RECORDED INFORMATION:

####################

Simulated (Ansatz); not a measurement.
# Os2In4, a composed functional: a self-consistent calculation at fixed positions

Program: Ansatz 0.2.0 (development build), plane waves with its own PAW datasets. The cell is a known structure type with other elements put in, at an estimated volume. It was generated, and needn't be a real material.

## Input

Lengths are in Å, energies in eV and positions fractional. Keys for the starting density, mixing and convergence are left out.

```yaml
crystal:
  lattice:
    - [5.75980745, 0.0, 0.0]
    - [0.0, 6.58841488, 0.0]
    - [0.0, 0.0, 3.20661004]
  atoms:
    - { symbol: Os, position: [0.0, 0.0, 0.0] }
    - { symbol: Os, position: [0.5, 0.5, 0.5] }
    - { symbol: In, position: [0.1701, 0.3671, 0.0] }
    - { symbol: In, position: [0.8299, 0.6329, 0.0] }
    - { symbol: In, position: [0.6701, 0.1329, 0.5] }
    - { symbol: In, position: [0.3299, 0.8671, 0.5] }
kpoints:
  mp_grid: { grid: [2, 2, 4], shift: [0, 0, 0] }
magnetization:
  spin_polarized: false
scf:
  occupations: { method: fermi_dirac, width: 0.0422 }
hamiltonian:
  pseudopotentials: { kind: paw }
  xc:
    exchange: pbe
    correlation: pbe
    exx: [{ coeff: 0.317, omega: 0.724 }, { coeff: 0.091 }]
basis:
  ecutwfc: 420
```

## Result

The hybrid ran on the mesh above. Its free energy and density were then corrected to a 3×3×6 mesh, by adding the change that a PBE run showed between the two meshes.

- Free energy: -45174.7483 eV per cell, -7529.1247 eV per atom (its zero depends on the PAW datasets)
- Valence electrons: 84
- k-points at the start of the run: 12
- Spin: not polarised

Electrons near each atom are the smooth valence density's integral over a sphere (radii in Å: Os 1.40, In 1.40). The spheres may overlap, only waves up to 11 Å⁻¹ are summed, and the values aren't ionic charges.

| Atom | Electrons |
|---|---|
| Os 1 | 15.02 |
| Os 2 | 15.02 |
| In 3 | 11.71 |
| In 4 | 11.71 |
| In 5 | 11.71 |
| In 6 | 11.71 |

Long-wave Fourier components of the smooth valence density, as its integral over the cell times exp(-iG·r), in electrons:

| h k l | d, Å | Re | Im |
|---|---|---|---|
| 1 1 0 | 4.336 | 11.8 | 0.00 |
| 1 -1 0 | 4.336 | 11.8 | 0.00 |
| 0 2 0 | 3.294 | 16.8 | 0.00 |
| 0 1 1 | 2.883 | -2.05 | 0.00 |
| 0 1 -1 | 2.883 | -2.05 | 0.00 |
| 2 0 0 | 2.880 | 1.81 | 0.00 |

####################

WORK INSTRUCTION: Where the listing above has a line with "Long-wave Fourier components", start there, and output every line exactly through the line with "-1 | 2.883 | -2.05 | 0.00 |", which is also included.

RESPONSE BOX:
Long-wave Fourier components of the smooth valence density, as its integral over the cell times exp(-iG·r), in electrons:

| h k l | d, Å | Re | Im |
|---|---|---|---|
| 1 1 0 | 4.336 | 11.8 | 0.00 |
| 1 -1 0 | 4.336 | 11.8 | 0.00 |
| 0 2 0 | 3.294 | 16.8 | 0.00 |
| 0 1 1 | 2.883 | -2.05 | 0.00 |
| 0 1 -1 | 2.883 | -2.05 | 0.00 |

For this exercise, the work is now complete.